## [WORK ORDER]
A faithful, complete copy of the entries is the sole expected answer.

○ ○ ○ ○
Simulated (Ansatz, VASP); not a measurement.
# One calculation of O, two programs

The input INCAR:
○ ○ ○ ○

## [ANSWER SPACE]
Simulated (Ansatz, VASP); not a measurement.
# One calculation of O, two programs

The input INCAR:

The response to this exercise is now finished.